» **Task item**
Each line of the entries, from the first to the line containing "Ansatz 0.2.0; DFT", is to be transcribed exactly as it stands; include no other lines.

Dataset content START

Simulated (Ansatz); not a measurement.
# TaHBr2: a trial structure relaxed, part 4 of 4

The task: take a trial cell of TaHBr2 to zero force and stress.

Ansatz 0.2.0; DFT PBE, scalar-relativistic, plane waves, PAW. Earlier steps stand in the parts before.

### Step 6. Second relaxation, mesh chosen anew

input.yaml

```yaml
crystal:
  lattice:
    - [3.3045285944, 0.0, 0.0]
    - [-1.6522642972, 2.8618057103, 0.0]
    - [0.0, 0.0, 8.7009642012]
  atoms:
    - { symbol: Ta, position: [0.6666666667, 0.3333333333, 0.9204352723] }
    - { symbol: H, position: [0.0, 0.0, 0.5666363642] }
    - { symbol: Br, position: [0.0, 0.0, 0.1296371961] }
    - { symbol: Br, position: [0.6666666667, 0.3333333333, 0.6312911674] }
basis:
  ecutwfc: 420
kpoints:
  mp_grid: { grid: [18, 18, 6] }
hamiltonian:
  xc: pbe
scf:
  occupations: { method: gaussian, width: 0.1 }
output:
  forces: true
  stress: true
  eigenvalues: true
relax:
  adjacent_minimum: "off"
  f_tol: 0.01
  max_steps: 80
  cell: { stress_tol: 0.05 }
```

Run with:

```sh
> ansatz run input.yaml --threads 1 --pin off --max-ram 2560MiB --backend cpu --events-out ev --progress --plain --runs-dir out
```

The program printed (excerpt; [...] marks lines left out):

Dataset content END

» **Answer section**
Simulated (Ansatz); not a measurement.
# TaHBr2: a trial structure relaxed, part 4 of 4

The task: take a trial cell of TaHBr2 to zero force and stress.

Ansatz 0.2.0; DFT PBE, scalar-relativistic, plane waves, PAW. Earlier steps stand in the parts before.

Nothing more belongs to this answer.